++++ Data extract
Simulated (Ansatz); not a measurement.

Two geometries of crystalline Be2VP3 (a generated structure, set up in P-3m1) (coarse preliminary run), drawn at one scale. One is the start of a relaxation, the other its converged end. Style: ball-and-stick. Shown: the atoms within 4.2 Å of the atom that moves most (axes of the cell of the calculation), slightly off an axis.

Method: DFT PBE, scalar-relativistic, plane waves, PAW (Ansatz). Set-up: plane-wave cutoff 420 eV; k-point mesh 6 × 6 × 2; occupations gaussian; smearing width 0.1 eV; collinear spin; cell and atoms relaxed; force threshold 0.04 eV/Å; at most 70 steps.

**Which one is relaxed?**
++++++++

**Work item:** All that is needed is the exact run of lines above from the line containing "Two geometries of" through the line containing "Method: DFT PBE, scalar-relativistic, plane", both of them included.

**Response box:**
Two geometries of crystalline Be2VP3 (a generated structure, set up in P-3m1) (coarse preliminary run), drawn at one scale. One is the start of a relaxation, the other its converged end. Style: ball-and-stick. Shown: the atoms within 4.2 Å of the atom that moves most (axes of the cell of the calculation), slightly off an axis.

Method: DFT PBE, scalar-relativistic, plane waves, PAW (Ansatz). Set-up: plane-wave cutoff 420 eV; k-point mesh 6 × 6 × 2; occupations gaussian; smearing width 0.1 eV; collinear spin; cell and atoms relaxed; force threshold 0.04 eV/Å; at most 70 steps.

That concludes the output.